DATA LISTING
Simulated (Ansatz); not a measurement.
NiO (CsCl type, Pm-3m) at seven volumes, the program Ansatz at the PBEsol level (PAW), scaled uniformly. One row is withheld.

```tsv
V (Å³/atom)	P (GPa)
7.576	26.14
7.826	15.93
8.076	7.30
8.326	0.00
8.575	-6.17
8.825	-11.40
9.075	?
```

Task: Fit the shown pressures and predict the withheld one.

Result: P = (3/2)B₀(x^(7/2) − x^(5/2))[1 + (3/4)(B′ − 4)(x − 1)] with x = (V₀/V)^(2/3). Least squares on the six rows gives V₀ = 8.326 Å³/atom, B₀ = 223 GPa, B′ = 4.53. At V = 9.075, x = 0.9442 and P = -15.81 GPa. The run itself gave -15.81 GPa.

WORK REQUEST
Each entry above is to be repeated exactly as it appears.

TASK RESPONSE
Simulated (Ansatz); not a measurement.
NiO (CsCl type, Pm-3m) at seven volumes, the program Ansatz at the PBEsol level (PAW), scaled uniformly. One row is withheld.

```tsv
V (Å³/atom)	P (GPa)
7.576	26.14
7.826	15.93
8.076	7.30
8.326	0.00
8.575	-6.17
8.825	-11.40
9.075	?
```

Task: Fit the shown pressures and predict the withheld one.

Result: P = (3/2)B₀(x^(7/2) − x^(5/2))[1 + (3/4)(B′ − 4)(x − 1)] with x = (V₀/V)^(2/3). Least squares on the six rows gives V₀ = 8.326 Å³/atom, B₀ = 223 GPa, B′ = 4.53. At V = 9.075, x = 0.9442 and P = -15.81 GPa. The run itself gave -15.81 GPa.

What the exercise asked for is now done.